Find the line with "### KPOINTS" and the line with "Output of the" in the entries below; output exactly those two lines, every line between them, and no others.

::: Material provided

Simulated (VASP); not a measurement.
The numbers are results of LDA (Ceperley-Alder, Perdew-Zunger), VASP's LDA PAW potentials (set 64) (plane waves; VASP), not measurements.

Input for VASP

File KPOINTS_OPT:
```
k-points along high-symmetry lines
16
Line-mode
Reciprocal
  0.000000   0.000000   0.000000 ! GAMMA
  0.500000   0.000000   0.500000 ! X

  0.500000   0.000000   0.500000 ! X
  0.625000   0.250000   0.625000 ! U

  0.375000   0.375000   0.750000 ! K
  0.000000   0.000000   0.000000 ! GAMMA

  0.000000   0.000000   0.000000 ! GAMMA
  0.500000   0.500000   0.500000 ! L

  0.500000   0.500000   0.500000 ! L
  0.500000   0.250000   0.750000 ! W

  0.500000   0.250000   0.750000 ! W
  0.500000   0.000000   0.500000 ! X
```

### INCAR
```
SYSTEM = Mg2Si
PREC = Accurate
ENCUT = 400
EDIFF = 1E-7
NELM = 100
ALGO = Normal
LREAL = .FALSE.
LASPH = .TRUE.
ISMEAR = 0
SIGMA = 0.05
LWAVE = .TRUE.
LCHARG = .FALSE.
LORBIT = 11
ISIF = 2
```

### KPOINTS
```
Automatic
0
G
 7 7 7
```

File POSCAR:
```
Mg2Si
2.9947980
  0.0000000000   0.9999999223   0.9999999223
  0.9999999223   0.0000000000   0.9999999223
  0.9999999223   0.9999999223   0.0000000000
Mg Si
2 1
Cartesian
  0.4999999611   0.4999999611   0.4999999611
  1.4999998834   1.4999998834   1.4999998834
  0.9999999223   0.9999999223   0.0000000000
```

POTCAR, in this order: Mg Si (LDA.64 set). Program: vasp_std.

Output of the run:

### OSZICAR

::::::

_Exercise output_.
### KPOINTS
```
Automatic
0
G
 7 7 7
```

File POSCAR:
```
Mg2Si
2.9947980
  0.0000000000   0.9999999223   0.9999999223
  0.9999999223   0.0000000000   0.9999999223
  0.9999999223   0.9999999223   0.0000000000
Mg Si
2 1
Cartesian
  0.4999999611   0.4999999611   0.4999999611
  1.4999998834   1.4999998834   1.4999998834
  0.9999999223   0.9999999223   0.0000000000
```

POTCAR, in this order: Mg Si (LDA.64 set). Program: vasp_std.

Output of the run:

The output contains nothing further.